> [Entries provided]:
# # #

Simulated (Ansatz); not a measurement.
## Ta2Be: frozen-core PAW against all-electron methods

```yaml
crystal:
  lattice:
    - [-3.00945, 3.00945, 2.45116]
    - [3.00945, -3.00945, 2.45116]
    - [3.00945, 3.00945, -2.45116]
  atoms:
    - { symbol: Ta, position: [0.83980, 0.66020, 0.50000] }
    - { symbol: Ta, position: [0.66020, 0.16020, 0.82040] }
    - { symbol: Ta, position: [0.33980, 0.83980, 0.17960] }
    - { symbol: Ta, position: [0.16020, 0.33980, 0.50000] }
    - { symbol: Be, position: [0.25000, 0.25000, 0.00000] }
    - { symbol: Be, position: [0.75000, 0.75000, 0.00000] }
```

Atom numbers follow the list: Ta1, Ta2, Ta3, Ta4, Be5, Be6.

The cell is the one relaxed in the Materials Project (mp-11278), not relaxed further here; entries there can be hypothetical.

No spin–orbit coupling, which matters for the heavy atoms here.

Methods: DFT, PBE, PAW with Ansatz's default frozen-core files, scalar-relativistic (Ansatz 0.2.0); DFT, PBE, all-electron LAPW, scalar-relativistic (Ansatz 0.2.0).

# # #

> [Activity]:
Could you print all of the data above once more, unaltered?

> [Task response]:
Simulated (Ansatz); not a measurement.
## Ta2Be: frozen-core PAW against all-electron methods

```yaml
crystal:
  lattice:
    - [-3.00945, 3.00945, 2.45116]
    - [3.00945, -3.00945, 2.45116]
    - [3.00945, 3.00945, -2.45116]
  atoms:
    - { symbol: Ta, position: [0.83980, 0.66020, 0.50000] }
    - { symbol: Ta, position: [0.66020, 0.16020, 0.82040] }
    - { symbol: Ta, position: [0.33980, 0.83980, 0.17960] }
    - { symbol: Ta, position: [0.16020, 0.33980, 0.50000] }
    - { symbol: Be, position: [0.25000, 0.25000, 0.00000] }
    - { symbol: Be, position: [0.75000, 0.75000, 0.00000] }
```

Atom numbers follow the list: Ta1, Ta2, Ta3, Ta4, Be5, Be6.

The cell is the one relaxed in the Materials Project (mp-11278), not relaxed further here; entries there can be hypothetical.

No spin–orbit coupling, which matters for the heavy atoms here.

Methods: DFT, PBE, PAW with Ansatz's default frozen-core files, scalar-relativistic (Ansatz 0.2.0); DFT, PBE, all-electron LAPW, scalar-relativistic (Ansatz 0.2.0).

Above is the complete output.